EXERCISE:
Go through the listing and write out each line exactly.

RECORDED DATA:
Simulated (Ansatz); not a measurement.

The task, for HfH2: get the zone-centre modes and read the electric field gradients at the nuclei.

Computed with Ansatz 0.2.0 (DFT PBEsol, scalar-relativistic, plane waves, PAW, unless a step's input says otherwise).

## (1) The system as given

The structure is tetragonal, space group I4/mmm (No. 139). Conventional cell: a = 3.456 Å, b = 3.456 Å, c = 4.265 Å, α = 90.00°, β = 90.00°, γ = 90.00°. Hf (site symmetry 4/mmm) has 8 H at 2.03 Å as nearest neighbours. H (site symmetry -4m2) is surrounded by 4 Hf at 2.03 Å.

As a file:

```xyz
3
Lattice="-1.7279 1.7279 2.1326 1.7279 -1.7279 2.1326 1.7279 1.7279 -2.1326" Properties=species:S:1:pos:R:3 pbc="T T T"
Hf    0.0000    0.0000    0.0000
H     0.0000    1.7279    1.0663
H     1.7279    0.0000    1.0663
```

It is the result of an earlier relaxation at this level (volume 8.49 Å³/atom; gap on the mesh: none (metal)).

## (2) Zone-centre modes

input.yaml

EXERCISE OUTPUT:
Simulated (Ansatz); not a measurement.

The task, for HfH2: get the zone-centre modes and read the electric field gradients at the nuclei.

Computed with Ansatz 0.2.0 (DFT PBEsol, scalar-relativistic, plane waves, PAW, unless a step's input says otherwise).

## (1) The system as given

The structure is tetragonal, space group I4/mmm (No. 139). Conventional cell: a = 3.456 Å, b = 3.456 Å, c = 4.265 Å, α = 90.00°, β = 90.00°, γ = 90.00°. Hf (site symmetry 4/mmm) has 8 H at 2.03 Å as nearest neighbours. H (site symmetry -4m2) is surrounded by 4 Hf at 2.03 Å.

As a file:

```xyz
3
Lattice="-1.7279 1.7279 2.1326 1.7279 -1.7279 2.1326 1.7279 1.7279 -2.1326" Properties=species:S:1:pos:R:3 pbc="T T T"
Hf    0.0000    0.0000    0.0000
H     0.0000    1.7279    1.0663
H     1.7279    0.0000    1.0663
```

It is the result of an earlier relaxation at this level (volume 8.49 Å³/atom; gap on the mesh: none (metal)).

## (2) Zone-centre modes

input.yaml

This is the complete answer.